===== Data records

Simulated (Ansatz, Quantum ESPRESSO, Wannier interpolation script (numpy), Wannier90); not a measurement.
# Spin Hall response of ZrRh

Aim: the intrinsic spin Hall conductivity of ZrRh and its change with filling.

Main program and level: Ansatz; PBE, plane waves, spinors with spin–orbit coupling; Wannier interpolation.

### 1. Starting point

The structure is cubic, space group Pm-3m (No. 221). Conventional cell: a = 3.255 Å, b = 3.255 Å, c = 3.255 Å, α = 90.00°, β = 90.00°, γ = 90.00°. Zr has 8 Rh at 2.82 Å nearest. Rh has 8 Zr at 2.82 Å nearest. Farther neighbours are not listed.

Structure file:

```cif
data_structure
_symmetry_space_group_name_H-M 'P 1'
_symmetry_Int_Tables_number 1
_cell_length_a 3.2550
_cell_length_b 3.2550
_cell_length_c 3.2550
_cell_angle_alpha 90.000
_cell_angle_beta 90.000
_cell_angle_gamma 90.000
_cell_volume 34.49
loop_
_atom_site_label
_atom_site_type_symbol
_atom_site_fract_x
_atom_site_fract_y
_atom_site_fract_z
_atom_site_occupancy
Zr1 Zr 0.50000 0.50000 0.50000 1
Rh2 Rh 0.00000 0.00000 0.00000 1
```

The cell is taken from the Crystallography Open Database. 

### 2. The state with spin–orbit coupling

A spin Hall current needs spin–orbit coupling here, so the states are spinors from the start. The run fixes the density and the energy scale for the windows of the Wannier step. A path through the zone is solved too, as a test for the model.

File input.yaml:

==========

**Exercise**
Restate the whole of the data exactly.

**Result**
Simulated (Ansatz, Quantum ESPRESSO, Wannier interpolation script (numpy), Wannier90); not a measurement.
# Spin Hall response of ZrRh

Aim: the intrinsic spin Hall conductivity of ZrRh and its change with filling.

Main program and level: Ansatz; PBE, plane waves, spinors with spin–orbit coupling; Wannier interpolation.

### 1. Starting point

The structure is cubic, space group Pm-3m (No. 221). Conventional cell: a = 3.255 Å, b = 3.255 Å, c = 3.255 Å, α = 90.00°, β = 90.00°, γ = 90.00°. Zr has 8 Rh at 2.82 Å nearest. Rh has 8 Zr at 2.82 Å nearest. Farther neighbours are not listed.

Structure file:

```cif
data_structure
_symmetry_space_group_name_H-M 'P 1'
_symmetry_Int_Tables_number 1
_cell_length_a 3.2550
_cell_length_b 3.2550
_cell_length_c 3.2550
_cell_angle_alpha 90.000
_cell_angle_beta 90.000
_cell_angle_gamma 90.000
_cell_volume 34.49
loop_
_atom_site_label
_atom_site_type_symbol
_atom_site_fract_x
_atom_site_fract_y
_atom_site_fract_z
_atom_site_occupancy
Zr1 Zr 0.50000 0.50000 0.50000 1
Rh2 Rh 0.00000 0.00000 0.00000 1
```

The cell is taken from the Crystallography Open Database. 

### 2. The state with spin–orbit coupling

A spin Hall current needs spin–orbit coupling here, so the states are spinors from the start. The run fixes the density and the energy scale for the windows of the Wannier step. A path through the zone is solved too, as a test for the model.

File input.yaml:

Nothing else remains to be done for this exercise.